[Information provided — start]

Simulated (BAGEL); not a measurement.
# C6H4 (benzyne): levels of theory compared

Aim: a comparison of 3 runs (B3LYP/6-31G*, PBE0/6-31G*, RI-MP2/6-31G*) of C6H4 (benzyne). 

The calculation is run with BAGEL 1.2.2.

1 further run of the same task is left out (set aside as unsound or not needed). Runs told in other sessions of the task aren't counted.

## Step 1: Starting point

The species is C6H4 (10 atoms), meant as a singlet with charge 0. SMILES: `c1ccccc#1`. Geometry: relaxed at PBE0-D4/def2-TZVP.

[Information provided — finish]

Exercise: Every record must be repeated precisely and in full.

Task answer:
Simulated (BAGEL); not a measurement.
# C6H4 (benzyne): levels of theory compared

Aim: a comparison of 3 runs (B3LYP/6-31G*, PBE0/6-31G*, RI-MP2/6-31G*) of C6H4 (benzyne). 

The calculation is run with BAGEL 1.2.2.

1 further run of the same task is left out (set aside as unsound or not needed). Runs told in other sessions of the task aren't counted.

## Step 1: Starting point

The species is C6H4 (10 atoms), meant as a singlet with charge 0. SMILES: `c1ccccc#1`. Geometry: relaxed at PBE0-D4/def2-TZVP.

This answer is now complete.